• [REQUIRED ACTION] Please restate the data word for word.

• [SUPPLIED MATERIAL]
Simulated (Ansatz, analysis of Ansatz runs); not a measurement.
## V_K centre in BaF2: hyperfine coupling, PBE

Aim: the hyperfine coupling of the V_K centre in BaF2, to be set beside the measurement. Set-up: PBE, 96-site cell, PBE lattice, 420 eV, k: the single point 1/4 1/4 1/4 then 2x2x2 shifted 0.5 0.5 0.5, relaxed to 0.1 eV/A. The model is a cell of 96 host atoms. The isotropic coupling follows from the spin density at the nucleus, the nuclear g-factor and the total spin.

• [SOLUTION]
Simulated (Ansatz, analysis of Ansatz runs); not a measurement.
## V_K centre in BaF2: hyperfine coupling, PBE

Aim: the hyperfine coupling of the V_K centre in BaF2, to be set beside the measurement. Set-up: PBE, 96-site cell, PBE lattice, 420 eV, k: the single point 1/4 1/4 1/4 then 2x2x2 shifted 0.5 0.5 0.5, relaxed to 0.1 eV/A. The model is a cell of 96 host atoms. The isotropic coupling follows from the spin density at the nucleus, the nuclear g-factor and the total spin.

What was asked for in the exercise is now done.